» **WORK INSTRUCTION**
Reproduce the top of the data verbatim, through and including the line that contains "### Which panel".

RECORD SET section start

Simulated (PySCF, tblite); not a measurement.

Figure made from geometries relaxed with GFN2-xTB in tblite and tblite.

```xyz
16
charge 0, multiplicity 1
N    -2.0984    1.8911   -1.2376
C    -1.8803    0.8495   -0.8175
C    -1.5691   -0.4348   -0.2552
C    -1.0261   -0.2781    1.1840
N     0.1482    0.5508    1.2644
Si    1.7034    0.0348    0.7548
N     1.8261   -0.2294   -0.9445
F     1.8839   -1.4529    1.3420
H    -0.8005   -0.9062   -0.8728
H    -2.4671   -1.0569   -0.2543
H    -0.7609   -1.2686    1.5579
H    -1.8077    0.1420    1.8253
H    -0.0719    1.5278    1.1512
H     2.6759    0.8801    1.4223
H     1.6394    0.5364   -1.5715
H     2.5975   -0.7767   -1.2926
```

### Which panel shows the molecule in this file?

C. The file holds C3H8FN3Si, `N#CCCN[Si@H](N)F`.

RECORD SET section end

» **TASK OUTPUT**
Simulated (PySCF, tblite); not a measurement.

Figure made from geometries relaxed with GFN2-xTB in tblite and tblite.

```xyz
16
charge 0, multiplicity 1
N    -2.0984    1.8911   -1.2376
C    -1.8803    0.8495   -0.8175
C    -1.5691   -0.4348   -0.2552
C    -1.0261   -0.2781    1.1840
N     0.1482    0.5508    1.2644
Si    1.7034    0.0348    0.7548
N     1.8261   -0.2294   -0.9445
F     1.8839   -1.4529    1.3420
H    -0.8005   -0.9062   -0.8728
H    -2.4671   -1.0569   -0.2543
H    -0.7609   -1.2686    1.5579
H    -1.8077    0.1420    1.8253
H    -0.0719    1.5278    1.1512
H     2.6759    0.8801    1.4223
H     1.6394    0.5364   -1.5715
H     2.5975   -0.7767   -1.2926
```

### Which panel shows the molecule in this file?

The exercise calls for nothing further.